● **Exercise**
What you output should match the data below exactly.

● **Information shown**
=======

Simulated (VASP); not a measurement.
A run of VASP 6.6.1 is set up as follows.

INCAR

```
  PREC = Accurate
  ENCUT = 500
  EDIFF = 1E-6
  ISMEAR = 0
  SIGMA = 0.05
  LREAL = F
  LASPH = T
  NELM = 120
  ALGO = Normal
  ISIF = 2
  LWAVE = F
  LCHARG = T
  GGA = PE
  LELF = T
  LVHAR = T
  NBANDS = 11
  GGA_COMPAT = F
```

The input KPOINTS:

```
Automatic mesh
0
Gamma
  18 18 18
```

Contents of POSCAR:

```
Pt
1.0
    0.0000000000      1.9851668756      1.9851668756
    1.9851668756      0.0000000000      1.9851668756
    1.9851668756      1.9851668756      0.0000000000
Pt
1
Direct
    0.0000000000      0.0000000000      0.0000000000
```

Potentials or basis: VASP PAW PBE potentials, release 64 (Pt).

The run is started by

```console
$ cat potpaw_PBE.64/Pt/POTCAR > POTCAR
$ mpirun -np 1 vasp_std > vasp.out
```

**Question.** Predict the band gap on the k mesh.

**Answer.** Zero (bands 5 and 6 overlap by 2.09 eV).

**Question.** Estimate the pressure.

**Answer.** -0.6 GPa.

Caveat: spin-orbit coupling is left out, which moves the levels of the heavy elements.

=======

● **Task output**
Simulated (VASP); not a measurement.
A run of VASP 6.6.1 is set up as follows.

INCAR

```
  PREC = Accurate
  ENCUT = 500
  EDIFF = 1E-6
  ISMEAR = 0
  SIGMA = 0.05
  LREAL = F
  LASPH = T
  NELM = 120
  ALGO = Normal
  ISIF = 2
  LWAVE = F
  LCHARG = T
  GGA = PE
  LELF = T
  LVHAR = T
  NBANDS = 11
  GGA_COMPAT = F
```

The input KPOINTS:

```
Automatic mesh
0
Gamma
  18 18 18
```

Contents of POSCAR:

```
Pt
1.0
    0.0000000000      1.9851668756      1.9851668756
    1.9851668756      0.0000000000      1.9851668756
    1.9851668756      1.9851668756      0.0000000000
Pt
1
Direct
    0.0000000000      0.0000000000      0.0000000000
```

Potentials or basis: VASP PAW PBE potentials, release 64 (Pt).

The run is started by

```console
$ cat potpaw_PBE.64/Pt/POTCAR > POTCAR
$ mpirun -np 1 vasp_std > vasp.out
```

**Question.** Predict the band gap on the k mesh.

**Answer.** Zero (bands 5 and 6 overlap by 2.09 eV).

**Question.** Estimate the pressure.

**Answer.** -0.6 GPa.

Caveat: spin-orbit coupling is left out, which moves the levels of the heavy elements.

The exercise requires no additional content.